▸ **Work instruction**: Every entry must be duplicated word for word.

▸ **Extracted records**:
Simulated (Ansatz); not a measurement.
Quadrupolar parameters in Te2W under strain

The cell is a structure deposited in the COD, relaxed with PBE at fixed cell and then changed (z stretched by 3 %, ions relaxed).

▸ **Written response**:
Simulated (Ansatz); not a measurement.
Quadrupolar parameters in Te2W under strain

The cell is a structure deposited in the COD, relaxed with PBE at fixed cell and then changed (z stretched by 3 %, ions relaxed).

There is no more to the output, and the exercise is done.